What follows is a set of records, each of which is to be written out exactly.

___

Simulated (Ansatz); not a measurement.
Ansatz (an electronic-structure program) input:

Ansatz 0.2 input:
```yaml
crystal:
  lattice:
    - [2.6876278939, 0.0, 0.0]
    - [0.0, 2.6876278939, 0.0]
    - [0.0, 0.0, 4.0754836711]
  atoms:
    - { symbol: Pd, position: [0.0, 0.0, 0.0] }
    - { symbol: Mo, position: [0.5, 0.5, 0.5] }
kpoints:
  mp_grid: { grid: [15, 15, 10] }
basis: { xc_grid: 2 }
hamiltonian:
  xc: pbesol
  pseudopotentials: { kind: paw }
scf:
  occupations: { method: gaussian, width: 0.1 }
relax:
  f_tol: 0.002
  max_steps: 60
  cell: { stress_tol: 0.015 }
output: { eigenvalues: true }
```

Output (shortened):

___

• Solution:
Simulated (Ansatz); not a measurement.
Ansatz (an electronic-structure program) input:

Ansatz 0.2 input:
```yaml
crystal:
  lattice:
    - [2.6876278939, 0.0, 0.0]
    - [0.0, 2.6876278939, 0.0]
    - [0.0, 0.0, 4.0754836711]
  atoms:
    - { symbol: Pd, position: [0.0, 0.0, 0.0] }
    - { symbol: Mo, position: [0.5, 0.5, 0.5] }
kpoints:
  mp_grid: { grid: [15, 15, 10] }
basis: { xc_grid: 2 }
hamiltonian:
  xc: pbesol
  pseudopotentials: { kind: paw }
scf:
  occupations: { method: gaussian, width: 0.1 }
relax:
  f_tol: 0.002
  max_steps: 60
  cell: { stress_tol: 0.015 }
output: { eigenvalues: true }
```

Output (shortened):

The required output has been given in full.